[[ Extracted material open ]]

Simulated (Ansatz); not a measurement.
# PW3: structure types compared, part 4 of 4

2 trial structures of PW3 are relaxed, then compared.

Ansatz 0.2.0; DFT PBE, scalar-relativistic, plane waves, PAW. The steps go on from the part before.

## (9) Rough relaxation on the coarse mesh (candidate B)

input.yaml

[[ Extracted material closed ]]

- Required action: Everything in the data above should be set down again precisely.

- Exercise solution:
Simulated (Ansatz); not a measurement.
# PW3: structure types compared, part 4 of 4

2 trial structures of PW3 are relaxed, then compared.

Ansatz 0.2.0; DFT PBE, scalar-relativistic, plane waves, PAW. The steps go on from the part before.

## (9) Rough relaxation on the coarse mesh (candidate B)

input.yaml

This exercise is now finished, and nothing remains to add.